[SOURCE DATA — start]
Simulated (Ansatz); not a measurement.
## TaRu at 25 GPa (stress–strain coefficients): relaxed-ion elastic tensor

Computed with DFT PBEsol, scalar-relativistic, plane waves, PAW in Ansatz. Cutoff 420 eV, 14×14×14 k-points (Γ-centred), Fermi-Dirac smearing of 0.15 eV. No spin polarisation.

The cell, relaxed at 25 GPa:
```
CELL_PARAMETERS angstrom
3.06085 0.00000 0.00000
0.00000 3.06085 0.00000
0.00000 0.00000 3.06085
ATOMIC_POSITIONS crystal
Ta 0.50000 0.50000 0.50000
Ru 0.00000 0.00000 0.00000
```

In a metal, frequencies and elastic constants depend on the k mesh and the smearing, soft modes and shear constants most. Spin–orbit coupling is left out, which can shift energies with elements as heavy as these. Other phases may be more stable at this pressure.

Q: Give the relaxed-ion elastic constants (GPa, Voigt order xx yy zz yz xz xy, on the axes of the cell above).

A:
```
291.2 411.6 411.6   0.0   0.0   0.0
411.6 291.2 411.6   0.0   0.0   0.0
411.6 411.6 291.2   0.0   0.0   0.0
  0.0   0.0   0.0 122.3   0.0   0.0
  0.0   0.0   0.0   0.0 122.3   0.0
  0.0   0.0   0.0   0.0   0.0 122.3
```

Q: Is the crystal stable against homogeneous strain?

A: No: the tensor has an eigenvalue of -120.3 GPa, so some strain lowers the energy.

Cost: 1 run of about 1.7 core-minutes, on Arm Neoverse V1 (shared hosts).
[SOURCE DATA — finish]

◆ **BRIEF**
Repeat, exactly as they stand above, the lines from the line with "Q: Is the crystal" to the line with "A: No: the tensor", both lines included.

◆ **RESULT**
Q: Is the crystal stable against homogeneous strain?

A: No: the tensor has an eigenvalue of -120.3 GPa, so some strain lowers the energy.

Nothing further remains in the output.